◆ Work item
Exactly reproduce the data from its first line through the line with "24 atoms, charge", leaving out every line after it.

◆ Input data
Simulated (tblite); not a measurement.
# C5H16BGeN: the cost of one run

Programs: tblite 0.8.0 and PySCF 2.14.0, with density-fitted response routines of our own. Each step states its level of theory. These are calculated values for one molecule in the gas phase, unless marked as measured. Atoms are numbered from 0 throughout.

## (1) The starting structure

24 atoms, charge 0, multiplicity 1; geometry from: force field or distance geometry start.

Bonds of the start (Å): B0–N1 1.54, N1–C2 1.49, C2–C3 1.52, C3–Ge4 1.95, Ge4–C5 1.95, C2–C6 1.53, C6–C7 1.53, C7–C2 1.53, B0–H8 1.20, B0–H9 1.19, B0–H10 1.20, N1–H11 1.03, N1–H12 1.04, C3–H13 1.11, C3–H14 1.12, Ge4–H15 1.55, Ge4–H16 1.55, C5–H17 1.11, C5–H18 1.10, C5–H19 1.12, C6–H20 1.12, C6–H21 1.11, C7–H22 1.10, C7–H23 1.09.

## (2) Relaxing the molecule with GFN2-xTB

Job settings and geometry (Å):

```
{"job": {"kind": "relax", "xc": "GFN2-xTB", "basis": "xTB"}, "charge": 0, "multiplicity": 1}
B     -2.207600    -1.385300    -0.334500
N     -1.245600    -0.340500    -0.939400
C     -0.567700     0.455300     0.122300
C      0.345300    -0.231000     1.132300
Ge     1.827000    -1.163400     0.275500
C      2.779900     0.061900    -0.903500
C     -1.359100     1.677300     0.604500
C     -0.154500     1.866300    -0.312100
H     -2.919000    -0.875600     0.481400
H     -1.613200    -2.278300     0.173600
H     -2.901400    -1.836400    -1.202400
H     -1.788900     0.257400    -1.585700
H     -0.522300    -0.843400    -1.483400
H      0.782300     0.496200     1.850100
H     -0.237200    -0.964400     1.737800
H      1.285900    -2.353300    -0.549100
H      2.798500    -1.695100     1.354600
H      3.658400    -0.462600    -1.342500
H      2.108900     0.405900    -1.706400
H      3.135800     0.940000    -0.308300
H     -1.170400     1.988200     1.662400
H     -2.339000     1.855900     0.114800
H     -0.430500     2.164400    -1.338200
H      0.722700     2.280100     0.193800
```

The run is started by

◆ Your solution
Simulated (tblite); not a measurement.
# C5H16BGeN: the cost of one run

Programs: tblite 0.8.0 and PySCF 2.14.0, with density-fitted response routines of our own. Each step states its level of theory. These are calculated values for one molecule in the gas phase, unless marked as measured. Atoms are numbered from 0 throughout.

## (1) The starting structure

24 atoms, charge 0, multiplicity 1; geometry from: force field or distance geometry start.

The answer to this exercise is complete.